*Requirement*. The answer is to be an exact copy of the lines below running from the line with "For ZrO2 (P4₂/nmc, No." down to the line with "Ansatz's density-functional and", both ends included, and nothing more.

*Source information*.
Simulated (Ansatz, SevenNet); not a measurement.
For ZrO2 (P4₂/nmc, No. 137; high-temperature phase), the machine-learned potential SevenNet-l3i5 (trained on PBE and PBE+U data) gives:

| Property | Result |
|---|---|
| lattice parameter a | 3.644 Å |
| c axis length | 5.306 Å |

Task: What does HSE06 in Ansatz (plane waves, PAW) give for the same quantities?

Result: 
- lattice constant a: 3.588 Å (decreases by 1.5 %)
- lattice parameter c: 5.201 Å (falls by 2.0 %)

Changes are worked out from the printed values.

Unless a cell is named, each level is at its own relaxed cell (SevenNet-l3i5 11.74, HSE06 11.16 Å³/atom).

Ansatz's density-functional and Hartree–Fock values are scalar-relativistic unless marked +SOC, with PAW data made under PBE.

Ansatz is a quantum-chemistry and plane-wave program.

*Response area*.
For ZrO2 (P4₂/nmc, No. 137; high-temperature phase), the machine-learned potential SevenNet-l3i5 (trained on PBE and PBE+U data) gives:

| Property | Result |
|---|---|
| lattice parameter a | 3.644 Å |
| c axis length | 5.306 Å |

Task: What does HSE06 in Ansatz (plane waves, PAW) give for the same quantities?

Result: 
- lattice constant a: 3.588 Å (decreases by 1.5 %)
- lattice parameter c: 5.201 Å (falls by 2.0 %)

Changes are worked out from the printed values.

Unless a cell is named, each level is at its own relaxed cell (SevenNet-l3i5 11.74, HSE06 11.16 Å³/atom).

Ansatz's density-functional and Hartree–Fock values are scalar-relativistic unless marked +SOC, with PAW data made under PBE.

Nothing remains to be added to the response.